> _Data shown_
══════
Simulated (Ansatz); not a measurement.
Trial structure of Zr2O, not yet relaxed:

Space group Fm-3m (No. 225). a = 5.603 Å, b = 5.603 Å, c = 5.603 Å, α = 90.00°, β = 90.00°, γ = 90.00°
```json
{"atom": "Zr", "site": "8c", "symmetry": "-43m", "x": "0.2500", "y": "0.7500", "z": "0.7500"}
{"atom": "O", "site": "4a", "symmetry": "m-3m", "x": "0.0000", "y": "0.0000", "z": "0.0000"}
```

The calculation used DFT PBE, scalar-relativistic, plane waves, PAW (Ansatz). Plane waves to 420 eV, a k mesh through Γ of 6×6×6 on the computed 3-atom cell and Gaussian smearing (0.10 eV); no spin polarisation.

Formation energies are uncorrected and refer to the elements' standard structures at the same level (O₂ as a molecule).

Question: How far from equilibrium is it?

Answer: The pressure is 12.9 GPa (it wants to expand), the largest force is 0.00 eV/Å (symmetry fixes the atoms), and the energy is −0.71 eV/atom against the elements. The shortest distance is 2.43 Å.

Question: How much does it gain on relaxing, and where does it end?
══════

> _Work instruction_
Using the data above, repeat every line exactly.

> _Exercise response_
Simulated (Ansatz); not a measurement.
Trial structure of Zr2O, not yet relaxed:

Space group Fm-3m (No. 225). a = 5.603 Å, b = 5.603 Å, c = 5.603 Å, α = 90.00°, β = 90.00°, γ = 90.00°
```json
{"atom": "Zr", "site": "8c", "symmetry": "-43m", "x": "0.2500", "y": "0.7500", "z": "0.7500"}
{"atom": "O", "site": "4a", "symmetry": "m-3m", "x": "0.0000", "y": "0.0000", "z": "0.0000"}
```

The calculation used DFT PBE, scalar-relativistic, plane waves, PAW (Ansatz). Plane waves to 420 eV, a k mesh through Γ of 6×6×6 on the computed 3-atom cell and Gaussian smearing (0.10 eV); no spin polarisation.

Formation energies are uncorrected and refer to the elements' standard structures at the same level (O₂ as a molecule).

Question: How far from equilibrium is it?

Answer: The pressure is 12.9 GPa (it wants to expand), the largest force is 0.00 eV/Å (symmetry fixes the atoms), and the energy is −0.71 eV/atom against the elements. The shortest distance is 2.43 Å.

Question: How much does it gain on relaxing, and where does it end?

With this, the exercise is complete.